-- Data supplied follows --

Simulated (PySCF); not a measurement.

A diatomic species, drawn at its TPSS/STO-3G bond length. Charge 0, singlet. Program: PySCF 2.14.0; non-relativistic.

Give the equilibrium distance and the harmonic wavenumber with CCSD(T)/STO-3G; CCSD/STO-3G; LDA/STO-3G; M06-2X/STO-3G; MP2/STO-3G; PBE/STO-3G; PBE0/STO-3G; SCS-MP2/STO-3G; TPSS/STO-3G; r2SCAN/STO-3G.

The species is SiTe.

-- Data supplied concluded --

Line by line, transcribe the material exactly.

Simulated (PySCF); not a measurement.

A diatomic species, drawn at its TPSS/STO-3G bond length. Charge 0, singlet. Program: PySCF 2.14.0; non-relativistic.

Give the equilibrium distance and the harmonic wavenumber with CCSD(T)/STO-3G; CCSD/STO-3G; LDA/STO-3G; M06-2X/STO-3G; MP2/STO-3G; PBE/STO-3G; PBE0/STO-3G; SCS-MP2/STO-3G; TPSS/STO-3G; r2SCAN/STO-3G.

The species is SiTe.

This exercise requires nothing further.